****************
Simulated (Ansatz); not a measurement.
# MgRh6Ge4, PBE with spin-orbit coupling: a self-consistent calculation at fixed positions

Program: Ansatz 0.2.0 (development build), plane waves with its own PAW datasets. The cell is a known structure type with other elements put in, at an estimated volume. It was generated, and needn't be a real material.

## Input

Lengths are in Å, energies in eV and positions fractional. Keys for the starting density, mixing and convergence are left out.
****************

ACTIVITY
Line by line, copy the data above exactly as it reads.

EXERCISE RESPONSE
Simulated (Ansatz); not a measurement.
# MgRh6Ge4, PBE with spin-orbit coupling: a self-consistent calculation at fixed positions

Program: Ansatz 0.2.0 (development build), plane waves with its own PAW datasets. The cell is a known structure type with other elements put in, at an estimated volume. It was generated, and needn't be a real material.

## Input

Lengths are in Å, energies in eV and positions fractional. Keys for the starting density, mixing and convergence are left out.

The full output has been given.